···
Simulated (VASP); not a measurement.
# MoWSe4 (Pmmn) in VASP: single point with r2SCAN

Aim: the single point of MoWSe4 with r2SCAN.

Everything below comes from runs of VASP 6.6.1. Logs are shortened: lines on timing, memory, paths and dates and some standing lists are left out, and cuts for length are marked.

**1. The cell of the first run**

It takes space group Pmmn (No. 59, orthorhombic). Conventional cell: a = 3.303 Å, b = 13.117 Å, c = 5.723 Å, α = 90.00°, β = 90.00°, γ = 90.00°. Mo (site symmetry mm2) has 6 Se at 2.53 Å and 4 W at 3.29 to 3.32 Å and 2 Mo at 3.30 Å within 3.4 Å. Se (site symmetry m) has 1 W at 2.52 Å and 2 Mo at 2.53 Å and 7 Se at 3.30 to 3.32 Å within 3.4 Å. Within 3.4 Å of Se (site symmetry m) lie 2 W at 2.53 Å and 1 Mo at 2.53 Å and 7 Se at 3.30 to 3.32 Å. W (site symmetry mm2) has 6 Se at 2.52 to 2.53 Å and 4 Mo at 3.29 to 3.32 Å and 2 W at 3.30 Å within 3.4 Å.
···

ASSIGNED TASK
Reproduce the listing exactly, leaving nothing out.

SOLUTION
Simulated (VASP); not a measurement.
# MoWSe4 (Pmmn) in VASP: single point with r2SCAN

Aim: the single point of MoWSe4 with r2SCAN.

Everything below comes from runs of VASP 6.6.1. Logs are shortened: lines on timing, memory, paths and dates and some standing lists are left out, and cuts for length are marked.

**1. The cell of the first run**

It takes space group Pmmn (No. 59, orthorhombic). Conventional cell: a = 3.303 Å, b = 13.117 Å, c = 5.723 Å, α = 90.00°, β = 90.00°, γ = 90.00°. Mo (site symmetry mm2) has 6 Se at 2.53 Å and 4 W at 3.29 to 3.32 Å and 2 Mo at 3.30 Å within 3.4 Å. Se (site symmetry m) has 1 W at 2.52 Å and 2 Mo at 2.53 Å and 7 Se at 3.30 to 3.32 Å within 3.4 Å. Within 3.4 Å of Se (site symmetry m) lie 2 W at 2.53 Å and 1 Mo at 2.53 Å and 7 Se at 3.30 to 3.32 Å. W (site symmetry mm2) has 6 Se at 2.52 to 2.53 Å and 4 Mo at 3.29 to 3.32 Å and 2 W at 3.30 Å within 3.4 Å.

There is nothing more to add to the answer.